Action item -
Repeat only the lines below from the one containing "Problem. Fit a" through the one containing "Solution. The means", inclusive, exactly as written.

The data -
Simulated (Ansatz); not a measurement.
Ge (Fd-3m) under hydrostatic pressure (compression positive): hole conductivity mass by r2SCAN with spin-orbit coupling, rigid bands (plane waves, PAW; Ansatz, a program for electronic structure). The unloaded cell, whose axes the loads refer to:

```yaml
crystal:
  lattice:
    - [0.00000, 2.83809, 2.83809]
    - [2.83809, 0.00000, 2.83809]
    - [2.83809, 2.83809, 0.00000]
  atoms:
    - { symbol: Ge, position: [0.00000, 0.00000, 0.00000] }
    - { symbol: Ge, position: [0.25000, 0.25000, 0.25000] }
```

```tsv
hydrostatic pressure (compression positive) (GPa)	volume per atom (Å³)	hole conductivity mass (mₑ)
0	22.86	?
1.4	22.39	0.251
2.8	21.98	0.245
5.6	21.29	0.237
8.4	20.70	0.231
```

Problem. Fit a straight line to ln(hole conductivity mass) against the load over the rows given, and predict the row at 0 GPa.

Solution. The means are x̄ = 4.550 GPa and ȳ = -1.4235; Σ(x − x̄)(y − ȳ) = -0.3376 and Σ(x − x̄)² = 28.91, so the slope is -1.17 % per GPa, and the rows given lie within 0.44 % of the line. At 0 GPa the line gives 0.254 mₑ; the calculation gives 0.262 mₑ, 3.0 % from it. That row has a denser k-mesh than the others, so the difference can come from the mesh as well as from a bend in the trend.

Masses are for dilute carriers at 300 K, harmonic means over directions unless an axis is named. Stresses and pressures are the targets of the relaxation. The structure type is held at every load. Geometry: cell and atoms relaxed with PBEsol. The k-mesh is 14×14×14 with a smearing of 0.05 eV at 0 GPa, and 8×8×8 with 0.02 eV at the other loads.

Task answer -
Problem. Fit a straight line to ln(hole conductivity mass) against the load over the rows given, and predict the row at 0 GPa.

Solution. The means are x̄ = 4.550 GPa and ȳ = -1.4235; Σ(x − x̄)(y − ȳ) = -0.3376 and Σ(x − x̄)² = 28.91, so the slope is -1.17 % per GPa, and the rows given lie within 0.44 % of the line. At 0 GPa the line gives 0.254 mₑ; the calculation gives 0.262 mₑ, 3.0 % from it. That row has a denser k-mesh than the others, so the difference can come from the mesh as well as from a bend in the trend.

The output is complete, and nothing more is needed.